» **BRIEF**: What is needed is an exact copy of every record.

» **SUPPLIED INFORMATION**:
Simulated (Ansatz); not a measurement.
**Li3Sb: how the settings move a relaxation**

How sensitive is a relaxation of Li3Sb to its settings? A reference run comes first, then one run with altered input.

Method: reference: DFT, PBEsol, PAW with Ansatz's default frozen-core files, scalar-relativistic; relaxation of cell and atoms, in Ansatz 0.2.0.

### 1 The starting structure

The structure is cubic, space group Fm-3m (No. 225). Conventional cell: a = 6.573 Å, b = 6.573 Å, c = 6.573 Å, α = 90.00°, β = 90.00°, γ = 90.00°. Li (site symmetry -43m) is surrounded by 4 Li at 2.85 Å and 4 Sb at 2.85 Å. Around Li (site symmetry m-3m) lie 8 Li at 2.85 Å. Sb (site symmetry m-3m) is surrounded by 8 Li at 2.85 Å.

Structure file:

» **RESPONSE BOX**:
Simulated (Ansatz); not a measurement.
**Li3Sb: how the settings move a relaxation**

How sensitive is a relaxation of Li3Sb to its settings? A reference run comes first, then one run with altered input.

Method: reference: DFT, PBEsol, PAW with Ansatz's default frozen-core files, scalar-relativistic; relaxation of cell and atoms, in Ansatz 0.2.0.

### 1 The starting structure

The structure is cubic, space group Fm-3m (No. 225). Conventional cell: a = 6.573 Å, b = 6.573 Å, c = 6.573 Å, α = 90.00°, β = 90.00°, γ = 90.00°. Li (site symmetry -43m) is surrounded by 4 Li at 2.85 Å and 4 Sb at 2.85 Å. Around Li (site symmetry m-3m) lie 8 Li at 2.85 Å. Sb (site symmetry m-3m) is surrounded by 8 Li at 2.85 Å.

Structure file:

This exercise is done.